### SUPPLIED DATA
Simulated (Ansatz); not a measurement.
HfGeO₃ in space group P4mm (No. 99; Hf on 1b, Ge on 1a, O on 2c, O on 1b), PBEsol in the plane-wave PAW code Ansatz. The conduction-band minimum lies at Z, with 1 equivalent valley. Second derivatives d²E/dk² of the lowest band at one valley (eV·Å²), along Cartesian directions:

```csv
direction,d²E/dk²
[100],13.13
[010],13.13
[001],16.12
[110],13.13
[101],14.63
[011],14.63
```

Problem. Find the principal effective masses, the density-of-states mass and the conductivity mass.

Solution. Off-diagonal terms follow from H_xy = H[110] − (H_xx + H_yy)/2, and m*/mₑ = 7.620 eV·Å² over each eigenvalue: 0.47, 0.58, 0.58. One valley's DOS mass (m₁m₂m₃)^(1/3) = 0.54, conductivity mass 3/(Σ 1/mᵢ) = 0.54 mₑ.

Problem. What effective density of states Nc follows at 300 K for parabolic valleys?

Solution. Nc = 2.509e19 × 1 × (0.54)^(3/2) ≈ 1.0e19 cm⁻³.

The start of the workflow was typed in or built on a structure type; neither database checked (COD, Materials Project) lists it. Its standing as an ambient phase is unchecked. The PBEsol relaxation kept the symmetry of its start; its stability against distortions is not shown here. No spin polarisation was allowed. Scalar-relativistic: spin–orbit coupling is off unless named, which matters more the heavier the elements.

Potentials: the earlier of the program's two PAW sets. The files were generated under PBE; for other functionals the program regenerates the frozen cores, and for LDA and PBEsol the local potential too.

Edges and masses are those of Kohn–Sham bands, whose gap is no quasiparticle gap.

### TASK ITEM
Restate the listing exactly, starting at its first line and ending at the line where "Solution. Nc = 2.509e19" occurs; include both and no other lines.

### TASK RESPONSE
Simulated (Ansatz); not a measurement.
HfGeO₃ in space group P4mm (No. 99; Hf on 1b, Ge on 1a, O on 2c, O on 1b), PBEsol in the plane-wave PAW code Ansatz. The conduction-band minimum lies at Z, with 1 equivalent valley. Second derivatives d²E/dk² of the lowest band at one valley (eV·Å²), along Cartesian directions:

```csv
direction,d²E/dk²
[100],13.13
[010],13.13
[001],16.12
[110],13.13
[101],14.63
[011],14.63
```

Problem. Find the principal effective masses, the density-of-states mass and the conductivity mass.

Solution. Off-diagonal terms follow from H_xy = H[110] − (H_xx + H_yy)/2, and m*/mₑ = 7.620 eV·Å² over each eigenvalue: 0.47, 0.58, 0.58. One valley's DOS mass (m₁m₂m₃)^(1/3) = 0.54, conductivity mass 3/(Σ 1/mᵢ) = 0.54 mₑ.

Problem. What effective density of states Nc follows at 300 K for parabolic valleys?

Solution. Nc = 2.509e19 × 1 × (0.54)^(3/2) ≈ 1.0e19 cm⁻³.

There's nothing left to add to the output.